▶ **Given entries**:
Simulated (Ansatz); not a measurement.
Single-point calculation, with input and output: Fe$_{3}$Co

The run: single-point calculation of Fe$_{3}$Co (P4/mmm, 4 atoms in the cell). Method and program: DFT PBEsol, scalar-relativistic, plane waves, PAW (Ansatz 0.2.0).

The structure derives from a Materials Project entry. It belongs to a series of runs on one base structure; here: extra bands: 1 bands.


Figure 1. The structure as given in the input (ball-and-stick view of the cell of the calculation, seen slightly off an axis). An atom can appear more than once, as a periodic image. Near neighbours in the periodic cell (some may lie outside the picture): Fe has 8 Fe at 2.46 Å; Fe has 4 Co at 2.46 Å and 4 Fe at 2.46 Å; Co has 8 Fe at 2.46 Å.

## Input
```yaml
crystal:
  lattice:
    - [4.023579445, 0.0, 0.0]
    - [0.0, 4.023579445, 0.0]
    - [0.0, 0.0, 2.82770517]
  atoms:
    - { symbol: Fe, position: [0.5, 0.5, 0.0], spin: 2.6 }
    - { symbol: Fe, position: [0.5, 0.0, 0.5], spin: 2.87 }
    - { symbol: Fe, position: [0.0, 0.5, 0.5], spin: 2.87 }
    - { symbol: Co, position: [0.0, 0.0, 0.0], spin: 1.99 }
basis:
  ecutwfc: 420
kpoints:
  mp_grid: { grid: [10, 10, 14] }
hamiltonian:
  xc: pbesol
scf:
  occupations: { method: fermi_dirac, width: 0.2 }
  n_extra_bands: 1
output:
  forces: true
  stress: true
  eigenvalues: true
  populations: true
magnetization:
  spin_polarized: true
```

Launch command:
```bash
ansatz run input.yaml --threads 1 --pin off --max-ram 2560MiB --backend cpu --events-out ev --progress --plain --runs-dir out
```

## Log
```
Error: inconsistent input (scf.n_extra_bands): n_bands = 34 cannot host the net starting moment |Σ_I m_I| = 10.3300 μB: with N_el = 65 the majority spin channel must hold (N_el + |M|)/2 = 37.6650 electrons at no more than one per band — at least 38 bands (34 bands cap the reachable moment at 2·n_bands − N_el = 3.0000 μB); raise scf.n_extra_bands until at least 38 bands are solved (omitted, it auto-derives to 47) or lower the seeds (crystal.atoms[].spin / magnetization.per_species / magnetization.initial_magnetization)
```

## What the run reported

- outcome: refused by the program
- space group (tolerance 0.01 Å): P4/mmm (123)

▶ **Assigned task**: Up to and including the line with "The structure derives", output each line of the entries above exactly, starting from the first.

▶ **Expected answer**:
Simulated (Ansatz); not a measurement.
Single-point calculation, with input and output: Fe$_{3}$Co

The run: single-point calculation of Fe$_{3}$Co (P4/mmm, 4 atoms in the cell). Method and program: DFT PBEsol, scalar-relativistic, plane waves, PAW (Ansatz 0.2.0).

The structure derives from a Materials Project entry. It belongs to a series of runs on one base structure; here: extra bands: 1 bands.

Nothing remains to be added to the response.